*REQUIRED ACTION*. In the listing below, find the line with "25 atoms, charge", then repeat exactly every line from the top through that one.

*INFORMATION PROVIDED*.
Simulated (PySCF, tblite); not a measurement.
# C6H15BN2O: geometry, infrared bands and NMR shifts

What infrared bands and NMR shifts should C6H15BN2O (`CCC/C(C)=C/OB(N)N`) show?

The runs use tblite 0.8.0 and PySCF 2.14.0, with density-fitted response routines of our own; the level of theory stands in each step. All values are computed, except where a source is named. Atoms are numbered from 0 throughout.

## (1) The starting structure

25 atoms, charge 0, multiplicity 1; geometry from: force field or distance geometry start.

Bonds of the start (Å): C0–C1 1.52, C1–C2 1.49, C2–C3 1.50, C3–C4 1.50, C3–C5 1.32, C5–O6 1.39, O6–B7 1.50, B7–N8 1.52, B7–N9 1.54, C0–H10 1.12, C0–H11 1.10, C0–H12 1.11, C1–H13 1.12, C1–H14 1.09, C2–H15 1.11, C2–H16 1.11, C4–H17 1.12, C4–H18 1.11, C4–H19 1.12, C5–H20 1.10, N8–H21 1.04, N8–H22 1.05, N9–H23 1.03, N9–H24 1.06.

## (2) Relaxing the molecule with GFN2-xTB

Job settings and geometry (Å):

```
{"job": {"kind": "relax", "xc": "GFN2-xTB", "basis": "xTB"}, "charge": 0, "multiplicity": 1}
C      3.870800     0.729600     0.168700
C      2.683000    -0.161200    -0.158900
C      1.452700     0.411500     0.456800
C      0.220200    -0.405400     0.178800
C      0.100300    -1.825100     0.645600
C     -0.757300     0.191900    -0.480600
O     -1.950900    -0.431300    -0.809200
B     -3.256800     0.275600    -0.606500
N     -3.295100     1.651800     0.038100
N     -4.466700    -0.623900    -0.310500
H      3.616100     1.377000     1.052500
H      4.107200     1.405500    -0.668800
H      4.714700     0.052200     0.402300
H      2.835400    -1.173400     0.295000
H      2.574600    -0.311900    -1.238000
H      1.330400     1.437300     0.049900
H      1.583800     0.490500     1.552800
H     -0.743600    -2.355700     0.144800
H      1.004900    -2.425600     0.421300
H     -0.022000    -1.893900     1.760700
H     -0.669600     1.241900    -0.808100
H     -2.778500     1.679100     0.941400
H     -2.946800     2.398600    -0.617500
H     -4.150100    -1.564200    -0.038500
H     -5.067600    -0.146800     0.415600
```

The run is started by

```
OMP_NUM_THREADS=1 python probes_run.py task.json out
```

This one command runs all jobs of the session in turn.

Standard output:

*TASK OUTPUT*.
Simulated (PySCF, tblite); not a measurement.
# C6H15BN2O: geometry, infrared bands and NMR shifts

What infrared bands and NMR shifts should C6H15BN2O (`CCC/C(C)=C/OB(N)N`) show?

The runs use tblite 0.8.0 and PySCF 2.14.0, with density-fitted response routines of our own; the level of theory stands in each step. All values are computed, except where a source is named. Atoms are numbered from 0 throughout.

## (1) The starting structure

25 atoms, charge 0, multiplicity 1; geometry from: force field or distance geometry start.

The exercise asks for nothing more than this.